_Data supplied_
------------------------
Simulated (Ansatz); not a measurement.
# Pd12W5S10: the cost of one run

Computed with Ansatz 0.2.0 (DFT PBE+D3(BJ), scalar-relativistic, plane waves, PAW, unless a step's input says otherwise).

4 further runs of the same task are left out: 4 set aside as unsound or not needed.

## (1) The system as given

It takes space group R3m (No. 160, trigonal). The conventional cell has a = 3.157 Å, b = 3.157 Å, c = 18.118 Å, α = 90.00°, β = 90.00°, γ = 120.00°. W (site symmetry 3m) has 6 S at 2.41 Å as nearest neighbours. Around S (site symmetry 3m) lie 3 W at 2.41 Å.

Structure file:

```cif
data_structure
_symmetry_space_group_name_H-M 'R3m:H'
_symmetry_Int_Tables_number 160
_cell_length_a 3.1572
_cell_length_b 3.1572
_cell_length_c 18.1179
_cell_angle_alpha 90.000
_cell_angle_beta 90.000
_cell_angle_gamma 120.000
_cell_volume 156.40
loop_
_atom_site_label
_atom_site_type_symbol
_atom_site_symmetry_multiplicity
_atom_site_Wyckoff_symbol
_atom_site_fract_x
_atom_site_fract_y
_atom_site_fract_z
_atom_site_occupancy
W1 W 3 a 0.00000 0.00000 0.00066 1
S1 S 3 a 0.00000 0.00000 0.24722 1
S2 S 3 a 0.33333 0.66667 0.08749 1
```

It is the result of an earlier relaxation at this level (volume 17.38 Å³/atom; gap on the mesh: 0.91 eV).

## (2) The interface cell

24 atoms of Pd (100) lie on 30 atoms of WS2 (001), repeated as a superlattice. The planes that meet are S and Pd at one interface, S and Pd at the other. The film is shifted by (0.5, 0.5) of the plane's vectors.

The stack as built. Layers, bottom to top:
------------------------

_Work task_
Please write out, exactly as they appear above, only the lines in the stretch from the line with "## (1) The system as given" through the line with "24 atoms of".

_Answer area_
## (1) The system as given

It takes space group R3m (No. 160, trigonal). The conventional cell has a = 3.157 Å, b = 3.157 Å, c = 18.118 Å, α = 90.00°, β = 90.00°, γ = 120.00°. W (site symmetry 3m) has 6 S at 2.41 Å as nearest neighbours. Around S (site symmetry 3m) lie 3 W at 2.41 Å.

Structure file:

```cif
data_structure
_symmetry_space_group_name_H-M 'R3m:H'
_symmetry_Int_Tables_number 160
_cell_length_a 3.1572
_cell_length_b 3.1572
_cell_length_c 18.1179
_cell_angle_alpha 90.000
_cell_angle_beta 90.000
_cell_angle_gamma 120.000
_cell_volume 156.40
loop_
_atom_site_label
_atom_site_type_symbol
_atom_site_symmetry_multiplicity
_atom_site_Wyckoff_symbol
_atom_site_fract_x
_atom_site_fract_y
_atom_site_fract_z
_atom_site_occupancy
W1 W 3 a 0.00000 0.00000 0.00066 1
S1 S 3 a 0.00000 0.00000 0.24722 1
S2 S 3 a 0.33333 0.66667 0.08749 1
```

It is the result of an earlier relaxation at this level (volume 17.38 Å³/atom; gap on the mesh: 0.91 eV).

## (2) The interface cell

24 atoms of Pd (100) lie on 30 atoms of WS2 (001), repeated as a superlattice. The planes that meet are S and Pd at one interface, S and Pd at the other. The film is shifted by (0.5, 0.5) of the plane's vectors.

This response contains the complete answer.